#### DATA SECTION
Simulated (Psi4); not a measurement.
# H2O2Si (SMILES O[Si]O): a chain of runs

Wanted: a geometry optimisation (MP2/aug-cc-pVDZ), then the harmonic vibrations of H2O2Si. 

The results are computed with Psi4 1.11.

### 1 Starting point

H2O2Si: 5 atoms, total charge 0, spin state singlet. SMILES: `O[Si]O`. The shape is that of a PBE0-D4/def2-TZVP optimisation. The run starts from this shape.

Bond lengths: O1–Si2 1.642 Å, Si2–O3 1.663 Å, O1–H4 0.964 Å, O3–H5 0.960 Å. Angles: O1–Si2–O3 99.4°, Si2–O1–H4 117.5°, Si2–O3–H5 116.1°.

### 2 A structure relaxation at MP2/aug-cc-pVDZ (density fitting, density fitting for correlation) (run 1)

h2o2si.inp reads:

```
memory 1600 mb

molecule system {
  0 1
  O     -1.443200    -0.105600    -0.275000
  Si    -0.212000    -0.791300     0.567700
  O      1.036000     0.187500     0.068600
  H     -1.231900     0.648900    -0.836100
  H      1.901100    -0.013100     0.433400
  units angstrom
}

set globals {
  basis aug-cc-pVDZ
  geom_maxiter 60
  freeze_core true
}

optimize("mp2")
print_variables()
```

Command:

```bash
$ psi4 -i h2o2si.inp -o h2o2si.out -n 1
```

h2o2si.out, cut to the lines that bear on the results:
########

> TASK ITEM: Whatever the entries say, repeat all of them exactly.

> WRITTEN REPLY:
Simulated (Psi4); not a measurement.
# H2O2Si (SMILES O[Si]O): a chain of runs

Wanted: a geometry optimisation (MP2/aug-cc-pVDZ), then the harmonic vibrations of H2O2Si. 

The results are computed with Psi4 1.11.

### 1 Starting point

H2O2Si: 5 atoms, total charge 0, spin state singlet. SMILES: `O[Si]O`. The shape is that of a PBE0-D4/def2-TZVP optimisation. The run starts from this shape.

Bond lengths: O1–Si2 1.642 Å, Si2–O3 1.663 Å, O1–H4 0.964 Å, O3–H5 0.960 Å. Angles: O1–Si2–O3 99.4°, Si2–O1–H4 117.5°, Si2–O3–H5 116.1°.

### 2 A structure relaxation at MP2/aug-cc-pVDZ (density fitting, density fitting for correlation) (run 1)

h2o2si.inp reads:

```
memory 1600 mb

molecule system {
  0 1
  O     -1.443200    -0.105600    -0.275000
  Si    -0.212000    -0.791300     0.567700
  O      1.036000     0.187500     0.068600
  H     -1.231900     0.648900    -0.836100
  H      1.901100    -0.013100     0.433400
  units angstrom
}

set globals {
  basis aug-cc-pVDZ
  geom_maxiter 60
  freeze_core true
}

optimize("mp2")
print_variables()
```

Command:

```bash
$ psi4 -i h2o2si.inp -o h2o2si.out -n 1
```

h2o2si.out, cut to the lines that bear on the results:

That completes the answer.